▶ [Source material]:
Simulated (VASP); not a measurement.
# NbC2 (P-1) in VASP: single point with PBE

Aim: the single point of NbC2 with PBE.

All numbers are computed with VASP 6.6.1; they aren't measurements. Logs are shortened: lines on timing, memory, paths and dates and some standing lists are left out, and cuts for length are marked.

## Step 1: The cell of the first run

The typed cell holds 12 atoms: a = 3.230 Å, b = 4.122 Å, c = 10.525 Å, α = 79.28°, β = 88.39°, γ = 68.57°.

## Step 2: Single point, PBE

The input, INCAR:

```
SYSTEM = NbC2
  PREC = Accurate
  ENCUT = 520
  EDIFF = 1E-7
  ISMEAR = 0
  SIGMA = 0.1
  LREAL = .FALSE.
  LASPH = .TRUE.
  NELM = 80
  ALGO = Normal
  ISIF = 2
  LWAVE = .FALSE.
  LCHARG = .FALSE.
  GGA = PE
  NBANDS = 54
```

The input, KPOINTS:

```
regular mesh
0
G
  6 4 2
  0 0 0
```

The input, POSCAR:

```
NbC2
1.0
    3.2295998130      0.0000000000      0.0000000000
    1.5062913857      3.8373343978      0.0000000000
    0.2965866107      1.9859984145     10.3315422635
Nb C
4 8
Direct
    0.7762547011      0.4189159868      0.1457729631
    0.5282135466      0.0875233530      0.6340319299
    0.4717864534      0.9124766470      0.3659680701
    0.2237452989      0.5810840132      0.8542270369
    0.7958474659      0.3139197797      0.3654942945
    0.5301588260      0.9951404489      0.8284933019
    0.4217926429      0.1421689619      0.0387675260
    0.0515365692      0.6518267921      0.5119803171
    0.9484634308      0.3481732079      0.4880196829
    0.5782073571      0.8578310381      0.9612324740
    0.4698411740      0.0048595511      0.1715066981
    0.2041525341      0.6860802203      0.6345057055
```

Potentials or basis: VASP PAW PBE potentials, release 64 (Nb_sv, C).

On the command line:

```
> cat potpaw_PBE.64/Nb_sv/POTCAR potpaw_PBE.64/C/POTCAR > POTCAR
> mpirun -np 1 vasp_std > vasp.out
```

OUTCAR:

▶ [Requirement]: Exactly the lines from the start of the entries through the one bearing "Aim: the single point of NbC2 with PBE." are to be output, with both ends included.

▶ [Reply]:
Simulated (VASP); not a measurement.
# NbC2 (P-1) in VASP: single point with PBE

Aim: the single point of NbC2 with PBE.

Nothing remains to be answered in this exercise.